(Brief) Could you restate word for word every line of the records below, from the first one to the one holding "Result: 236 GPa."?

*** Record set ***

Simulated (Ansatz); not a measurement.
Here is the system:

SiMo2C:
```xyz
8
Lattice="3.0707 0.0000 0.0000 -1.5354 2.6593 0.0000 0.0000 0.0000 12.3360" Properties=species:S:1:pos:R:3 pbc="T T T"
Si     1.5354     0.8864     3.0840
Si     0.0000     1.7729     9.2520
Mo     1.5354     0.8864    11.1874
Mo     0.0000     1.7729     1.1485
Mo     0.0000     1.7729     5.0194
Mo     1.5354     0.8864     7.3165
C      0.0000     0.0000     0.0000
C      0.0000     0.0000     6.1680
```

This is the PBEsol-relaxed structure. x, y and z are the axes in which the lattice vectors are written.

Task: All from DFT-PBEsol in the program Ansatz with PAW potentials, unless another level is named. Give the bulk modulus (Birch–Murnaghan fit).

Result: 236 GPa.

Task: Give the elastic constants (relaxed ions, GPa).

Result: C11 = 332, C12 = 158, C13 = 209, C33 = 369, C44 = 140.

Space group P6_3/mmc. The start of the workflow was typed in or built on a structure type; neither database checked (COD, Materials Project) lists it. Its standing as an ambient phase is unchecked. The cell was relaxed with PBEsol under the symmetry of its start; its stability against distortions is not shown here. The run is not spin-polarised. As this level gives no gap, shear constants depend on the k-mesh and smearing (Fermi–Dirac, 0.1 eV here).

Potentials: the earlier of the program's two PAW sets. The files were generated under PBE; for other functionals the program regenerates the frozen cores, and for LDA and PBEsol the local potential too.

*** End of Record set ***

(Written answer)
Simulated (Ansatz); not a measurement.
Here is the system:

SiMo2C:
```xyz
8
Lattice="3.0707 0.0000 0.0000 -1.5354 2.6593 0.0000 0.0000 0.0000 12.3360" Properties=species:S:1:pos:R:3 pbc="T T T"
Si     1.5354     0.8864     3.0840
Si     0.0000     1.7729     9.2520
Mo     1.5354     0.8864    11.1874
Mo     0.0000     1.7729     1.1485
Mo     0.0000     1.7729     5.0194
Mo     1.5354     0.8864     7.3165
C      0.0000     0.0000     0.0000
C      0.0000     0.0000     6.1680
```

This is the PBEsol-relaxed structure. x, y and z are the axes in which the lattice vectors are written.

Task: All from DFT-PBEsol in the program Ansatz with PAW potentials, unless another level is named. Give the bulk modulus (Birch–Murnaghan fit).

Result: 236 GPa.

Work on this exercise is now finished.